- _Work request_: Your answer should be the lines from the start of the records through the line with "0.570 | 550 eV |", copied word for word.

··········

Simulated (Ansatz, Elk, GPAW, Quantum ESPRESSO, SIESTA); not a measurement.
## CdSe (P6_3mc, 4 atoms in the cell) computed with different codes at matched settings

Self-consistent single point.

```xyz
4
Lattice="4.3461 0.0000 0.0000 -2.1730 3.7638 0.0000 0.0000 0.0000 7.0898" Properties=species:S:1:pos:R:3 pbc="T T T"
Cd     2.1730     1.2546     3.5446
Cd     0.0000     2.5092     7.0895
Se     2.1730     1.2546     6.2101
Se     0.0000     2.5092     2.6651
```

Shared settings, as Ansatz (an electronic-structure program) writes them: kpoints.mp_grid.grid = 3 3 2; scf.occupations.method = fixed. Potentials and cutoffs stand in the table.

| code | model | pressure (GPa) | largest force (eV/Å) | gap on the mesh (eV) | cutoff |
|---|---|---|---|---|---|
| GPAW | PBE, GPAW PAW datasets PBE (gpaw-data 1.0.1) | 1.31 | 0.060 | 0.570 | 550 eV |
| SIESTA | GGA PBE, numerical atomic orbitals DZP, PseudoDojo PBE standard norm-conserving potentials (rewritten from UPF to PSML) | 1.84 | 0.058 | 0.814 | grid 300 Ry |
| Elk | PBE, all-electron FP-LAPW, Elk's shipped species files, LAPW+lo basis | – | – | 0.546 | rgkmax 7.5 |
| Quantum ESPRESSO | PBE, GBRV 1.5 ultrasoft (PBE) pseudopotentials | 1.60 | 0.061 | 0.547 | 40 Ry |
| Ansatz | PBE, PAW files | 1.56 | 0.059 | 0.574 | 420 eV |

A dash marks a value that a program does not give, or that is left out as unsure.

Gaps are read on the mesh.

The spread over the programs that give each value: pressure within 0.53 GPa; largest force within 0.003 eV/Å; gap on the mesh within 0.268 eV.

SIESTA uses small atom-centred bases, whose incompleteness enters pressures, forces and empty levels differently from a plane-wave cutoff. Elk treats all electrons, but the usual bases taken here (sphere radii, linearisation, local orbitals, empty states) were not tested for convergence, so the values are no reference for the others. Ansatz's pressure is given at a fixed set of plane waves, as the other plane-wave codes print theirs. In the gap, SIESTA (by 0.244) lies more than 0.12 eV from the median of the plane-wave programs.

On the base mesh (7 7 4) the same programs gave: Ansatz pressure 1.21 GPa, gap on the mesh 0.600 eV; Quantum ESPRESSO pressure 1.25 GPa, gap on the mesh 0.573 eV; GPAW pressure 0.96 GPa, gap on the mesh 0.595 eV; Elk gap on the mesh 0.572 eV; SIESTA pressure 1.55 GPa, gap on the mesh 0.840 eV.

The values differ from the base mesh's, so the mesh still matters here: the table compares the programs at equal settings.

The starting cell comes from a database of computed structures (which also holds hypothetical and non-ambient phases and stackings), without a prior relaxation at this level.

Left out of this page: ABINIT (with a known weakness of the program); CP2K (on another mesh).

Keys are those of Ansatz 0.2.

··········

- _Written answer_:
Simulated (Ansatz, Elk, GPAW, Quantum ESPRESSO, SIESTA); not a measurement.
## CdSe (P6_3mc, 4 atoms in the cell) computed with different codes at matched settings

Self-consistent single point.

```xyz
4
Lattice="4.3461 0.0000 0.0000 -2.1730 3.7638 0.0000 0.0000 0.0000 7.0898" Properties=species:S:1:pos:R:3 pbc="T T T"
Cd     2.1730     1.2546     3.5446
Cd     0.0000     2.5092     7.0895
Se     2.1730     1.2546     6.2101
Se     0.0000     2.5092     2.6651
```

Shared settings, as Ansatz (an electronic-structure program) writes them: kpoints.mp_grid.grid = 3 3 2; scf.occupations.method = fixed. Potentials and cutoffs stand in the table.

| code | model | pressure (GPa) | largest force (eV/Å) | gap on the mesh (eV) | cutoff |
|---|---|---|---|---|---|
| GPAW | PBE, GPAW PAW datasets PBE (gpaw-data 1.0.1) | 1.31 | 0.060 | 0.570 | 550 eV |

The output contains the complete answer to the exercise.